····················
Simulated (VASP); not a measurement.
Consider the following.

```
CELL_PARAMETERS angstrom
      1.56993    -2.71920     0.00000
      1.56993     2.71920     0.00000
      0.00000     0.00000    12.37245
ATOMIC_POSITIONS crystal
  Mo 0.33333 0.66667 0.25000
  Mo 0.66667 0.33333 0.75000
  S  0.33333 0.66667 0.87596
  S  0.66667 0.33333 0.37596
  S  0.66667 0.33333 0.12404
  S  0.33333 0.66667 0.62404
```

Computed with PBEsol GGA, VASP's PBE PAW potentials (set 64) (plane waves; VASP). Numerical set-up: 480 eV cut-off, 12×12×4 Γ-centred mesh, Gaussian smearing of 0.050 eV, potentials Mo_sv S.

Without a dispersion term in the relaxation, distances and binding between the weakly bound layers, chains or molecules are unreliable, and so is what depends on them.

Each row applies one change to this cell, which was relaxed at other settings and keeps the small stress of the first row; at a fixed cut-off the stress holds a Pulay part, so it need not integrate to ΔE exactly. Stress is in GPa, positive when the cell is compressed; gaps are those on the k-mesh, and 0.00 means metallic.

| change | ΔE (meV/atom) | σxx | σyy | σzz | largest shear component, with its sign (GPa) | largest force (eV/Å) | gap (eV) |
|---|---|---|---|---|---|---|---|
····················

ASSIGNED TASK — Retype everything in the material above exactly.

REPLY —
Simulated (VASP); not a measurement.
Consider the following.

```
CELL_PARAMETERS angstrom
      1.56993    -2.71920     0.00000
      1.56993     2.71920     0.00000
      0.00000     0.00000    12.37245
ATOMIC_POSITIONS crystal
  Mo 0.33333 0.66667 0.25000
  Mo 0.66667 0.33333 0.75000
  S  0.33333 0.66667 0.87596
  S  0.66667 0.33333 0.37596
  S  0.66667 0.33333 0.12404
  S  0.33333 0.66667 0.62404
```

Computed with PBEsol GGA, VASP's PBE PAW potentials (set 64) (plane waves; VASP). Numerical set-up: 480 eV cut-off, 12×12×4 Γ-centred mesh, Gaussian smearing of 0.050 eV, potentials Mo_sv S.

Without a dispersion term in the relaxation, distances and binding between the weakly bound layers, chains or molecules are unreliable, and so is what depends on them.

Each row applies one change to this cell, which was relaxed at other settings and keeps the small stress of the first row; at a fixed cut-off the stress holds a Pulay part, so it need not integrate to ΔE exactly. Stress is in GPa, positive when the cell is compressed; gaps are those on the k-mesh, and 0.00 means metallic.

| change | ΔE (meV/atom) | σxx | σyy | σzz | largest shear component, with its sign (GPa) | largest force (eV/Å) | gap (eV) |
|---|---|---|---|---|---|---|---|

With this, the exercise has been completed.